▸ ENTRIES PROVIDED
■ ■ ■ ■ ■ ■ ■
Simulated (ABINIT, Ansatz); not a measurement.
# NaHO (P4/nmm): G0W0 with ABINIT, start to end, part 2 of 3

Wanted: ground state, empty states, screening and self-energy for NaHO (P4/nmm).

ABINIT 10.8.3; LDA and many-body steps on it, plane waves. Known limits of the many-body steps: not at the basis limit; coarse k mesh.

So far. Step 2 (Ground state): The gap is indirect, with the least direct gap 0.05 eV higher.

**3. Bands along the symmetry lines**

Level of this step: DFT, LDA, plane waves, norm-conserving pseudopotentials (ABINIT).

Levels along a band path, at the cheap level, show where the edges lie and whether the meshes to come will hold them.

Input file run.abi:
■ ■ ■ ■ ■ ■ ■

▸ REQUIRED ACTION
Please return the whole listing, line for line, exactly.

▸ EXERCISE SOLUTION
Simulated (ABINIT, Ansatz); not a measurement.
# NaHO (P4/nmm): G0W0 with ABINIT, start to end, part 2 of 3

Wanted: ground state, empty states, screening and self-energy for NaHO (P4/nmm).

ABINIT 10.8.3; LDA and many-body steps on it, plane waves. Known limits of the many-body steps: not at the basis limit; coarse k mesh.

So far. Step 2 (Ground state): The gap is indirect, with the least direct gap 0.05 eV higher.

**3. Bands along the symmetry lines**

Level of this step: DFT, LDA, plane waves, norm-conserving pseudopotentials (ABINIT).

Levels along a band path, at the cheap level, show where the edges lie and whether the meshes to come will hold them.

Input file run.abi:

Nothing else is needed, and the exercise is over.